#### WORK TASK
Using the entries below, output each line exactly from the first through the one that contains "of formula units.".

#### DATASET CONTENT
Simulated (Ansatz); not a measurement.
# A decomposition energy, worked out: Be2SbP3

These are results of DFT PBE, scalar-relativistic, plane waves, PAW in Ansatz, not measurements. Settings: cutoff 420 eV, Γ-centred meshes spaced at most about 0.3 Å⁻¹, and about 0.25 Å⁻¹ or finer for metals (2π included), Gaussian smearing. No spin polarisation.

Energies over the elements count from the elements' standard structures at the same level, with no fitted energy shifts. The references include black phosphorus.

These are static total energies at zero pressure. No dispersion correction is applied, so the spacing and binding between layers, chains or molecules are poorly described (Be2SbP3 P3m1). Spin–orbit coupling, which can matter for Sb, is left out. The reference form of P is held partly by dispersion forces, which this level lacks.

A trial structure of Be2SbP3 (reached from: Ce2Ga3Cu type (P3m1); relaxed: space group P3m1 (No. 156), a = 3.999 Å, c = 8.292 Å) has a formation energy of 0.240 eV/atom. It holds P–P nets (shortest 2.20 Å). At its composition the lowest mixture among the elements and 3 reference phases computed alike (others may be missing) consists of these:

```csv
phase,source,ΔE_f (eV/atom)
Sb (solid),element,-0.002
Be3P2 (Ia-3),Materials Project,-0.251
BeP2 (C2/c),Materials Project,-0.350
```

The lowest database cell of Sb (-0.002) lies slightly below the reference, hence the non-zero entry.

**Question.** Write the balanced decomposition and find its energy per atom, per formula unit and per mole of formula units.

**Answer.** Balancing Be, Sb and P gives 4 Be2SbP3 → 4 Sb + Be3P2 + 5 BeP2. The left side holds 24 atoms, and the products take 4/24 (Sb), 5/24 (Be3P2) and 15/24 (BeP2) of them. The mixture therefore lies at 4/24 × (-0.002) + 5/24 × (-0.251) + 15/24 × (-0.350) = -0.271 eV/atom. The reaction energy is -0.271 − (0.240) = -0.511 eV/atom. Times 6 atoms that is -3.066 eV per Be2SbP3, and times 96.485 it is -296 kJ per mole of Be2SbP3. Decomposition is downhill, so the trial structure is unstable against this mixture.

#### YOUR SOLUTION
Simulated (Ansatz); not a measurement.
# A decomposition energy, worked out: Be2SbP3

These are results of DFT PBE, scalar-relativistic, plane waves, PAW in Ansatz, not measurements. Settings: cutoff 420 eV, Γ-centred meshes spaced at most about 0.3 Å⁻¹, and about 0.25 Å⁻¹ or finer for metals (2π included), Gaussian smearing. No spin polarisation.

Energies over the elements count from the elements' standard structures at the same level, with no fitted energy shifts. The references include black phosphorus.

These are static total energies at zero pressure. No dispersion correction is applied, so the spacing and binding between layers, chains or molecules are poorly described (Be2SbP3 P3m1). Spin–orbit coupling, which can matter for Sb, is left out. The reference form of P is held partly by dispersion forces, which this level lacks.

A trial structure of Be2SbP3 (reached from: Ce2Ga3Cu type (P3m1); relaxed: space group P3m1 (No. 156), a = 3.999 Å, c = 8.292 Å) has a formation energy of 0.240 eV/atom. It holds P–P nets (shortest 2.20 Å). At its composition the lowest mixture among the elements and 3 reference phases computed alike (others may be missing) consists of these:

```csv
phase,source,ΔE_f (eV/atom)
Sb (solid),element,-0.002
Be3P2 (Ia-3),Materials Project,-0.251
BeP2 (C2/c),Materials Project,-0.350
```

The lowest database cell of Sb (-0.002) lies slightly below the reference, hence the non-zero entry.

**Question.** Write the balanced decomposition and find its energy per atom, per formula unit and per mole of formula units.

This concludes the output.